Return, in their exact form, the lines that lie between the start of the data below and the line containing "System: Si2Ni (Fm-3m), 2", with both ends included.

Entries supplied:
::::::::

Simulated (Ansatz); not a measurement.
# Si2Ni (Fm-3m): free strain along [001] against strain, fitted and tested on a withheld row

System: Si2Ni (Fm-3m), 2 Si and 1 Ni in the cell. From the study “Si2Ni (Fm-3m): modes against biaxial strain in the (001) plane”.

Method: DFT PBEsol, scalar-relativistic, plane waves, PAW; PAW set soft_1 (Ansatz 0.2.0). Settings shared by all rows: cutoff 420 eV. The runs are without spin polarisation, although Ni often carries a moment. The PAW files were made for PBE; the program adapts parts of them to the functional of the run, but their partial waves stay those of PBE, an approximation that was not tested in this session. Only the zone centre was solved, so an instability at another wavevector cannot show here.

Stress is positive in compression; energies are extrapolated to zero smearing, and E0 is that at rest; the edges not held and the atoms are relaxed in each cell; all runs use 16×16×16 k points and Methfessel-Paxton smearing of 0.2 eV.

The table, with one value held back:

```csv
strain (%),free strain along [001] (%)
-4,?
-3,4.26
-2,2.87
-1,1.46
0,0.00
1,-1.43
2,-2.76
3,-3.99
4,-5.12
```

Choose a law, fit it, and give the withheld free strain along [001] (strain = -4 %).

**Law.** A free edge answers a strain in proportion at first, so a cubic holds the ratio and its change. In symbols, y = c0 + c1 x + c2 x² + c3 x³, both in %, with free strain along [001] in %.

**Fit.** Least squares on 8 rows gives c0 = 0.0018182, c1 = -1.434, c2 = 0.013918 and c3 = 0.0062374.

::::::::

Written response:
Simulated (Ansatz); not a measurement.
# Si2Ni (Fm-3m): free strain along [001] against strain, fitted and tested on a withheld row

System: Si2Ni (Fm-3m), 2 Si and 1 Ni in the cell. From the study “Si2Ni (Fm-3m): modes against biaxial strain in the (001) plane”.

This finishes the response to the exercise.